Start of Block

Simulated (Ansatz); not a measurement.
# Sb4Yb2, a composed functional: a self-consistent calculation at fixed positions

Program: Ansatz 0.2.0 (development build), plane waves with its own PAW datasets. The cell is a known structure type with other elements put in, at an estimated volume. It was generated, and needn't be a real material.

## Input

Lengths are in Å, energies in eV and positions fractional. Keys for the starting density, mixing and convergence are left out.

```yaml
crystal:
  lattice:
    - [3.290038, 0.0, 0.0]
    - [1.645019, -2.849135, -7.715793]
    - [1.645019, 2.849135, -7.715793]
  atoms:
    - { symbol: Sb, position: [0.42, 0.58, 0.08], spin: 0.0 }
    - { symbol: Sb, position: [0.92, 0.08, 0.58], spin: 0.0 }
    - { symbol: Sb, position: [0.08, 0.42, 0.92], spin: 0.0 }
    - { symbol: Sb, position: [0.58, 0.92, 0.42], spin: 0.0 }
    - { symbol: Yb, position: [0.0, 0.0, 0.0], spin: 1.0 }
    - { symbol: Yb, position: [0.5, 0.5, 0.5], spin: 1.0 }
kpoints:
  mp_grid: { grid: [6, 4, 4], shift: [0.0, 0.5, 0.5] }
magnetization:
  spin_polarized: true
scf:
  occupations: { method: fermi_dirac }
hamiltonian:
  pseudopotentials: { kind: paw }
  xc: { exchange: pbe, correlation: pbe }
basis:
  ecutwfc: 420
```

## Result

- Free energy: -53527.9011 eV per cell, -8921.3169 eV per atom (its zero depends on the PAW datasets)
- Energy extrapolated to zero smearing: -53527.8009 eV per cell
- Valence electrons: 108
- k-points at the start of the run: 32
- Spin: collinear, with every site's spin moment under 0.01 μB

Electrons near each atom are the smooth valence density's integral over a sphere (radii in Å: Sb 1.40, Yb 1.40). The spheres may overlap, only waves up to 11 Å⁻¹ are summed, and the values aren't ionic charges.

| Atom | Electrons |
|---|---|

End of Block

- _Work order_
Taking the entries from their first line through the line with "Atom | Electrons |", inclusive, restate each line word for word and give nothing else.

- _Task solution_
Simulated (Ansatz); not a measurement.
# Sb4Yb2, a composed functional: a self-consistent calculation at fixed positions

Program: Ansatz 0.2.0 (development build), plane waves with its own PAW datasets. The cell is a known structure type with other elements put in, at an estimated volume. It was generated, and needn't be a real material.

## Input

Lengths are in Å, energies in eV and positions fractional. Keys for the starting density, mixing and convergence are left out.

```yaml
crystal:
  lattice:
    - [3.290038, 0.0, 0.0]
    - [1.645019, -2.849135, -7.715793]
    - [1.645019, 2.849135, -7.715793]
  atoms:
    - { symbol: Sb, position: [0.42, 0.58, 0.08], spin: 0.0 }
    - { symbol: Sb, position: [0.92, 0.08, 0.58], spin: 0.0 }
    - { symbol: Sb, position: [0.08, 0.42, 0.92], spin: 0.0 }
    - { symbol: Sb, position: [0.58, 0.92, 0.42], spin: 0.0 }
    - { symbol: Yb, position: [0.0, 0.0, 0.0], spin: 1.0 }
    - { symbol: Yb, position: [0.5, 0.5, 0.5], spin: 1.0 }
kpoints:
  mp_grid: { grid: [6, 4, 4], shift: [0.0, 0.5, 0.5] }
magnetization:
  spin_polarized: true
scf:
  occupations: { method: fermi_dirac }
hamiltonian:
  pseudopotentials: { kind: paw }
  xc: { exchange: pbe, correlation: pbe }
basis:
  ecutwfc: 420
```

## Result

- Free energy: -53527.9011 eV per cell, -8921.3169 eV per atom (its zero depends on the PAW datasets)
- Energy extrapolated to zero smearing: -53527.8009 eV per cell
- Valence electrons: 108
- k-points at the start of the run: 32
- Spin: collinear, with every site's spin moment under 0.01 μB

Electrons near each atom are the smooth valence density's integral over a sphere (radii in Å: Sb 1.40, Yb 1.40). The spheres may overlap, only waves up to 11 Å⁻¹ are summed, and the values aren't ionic charges.

| Atom | Electrons |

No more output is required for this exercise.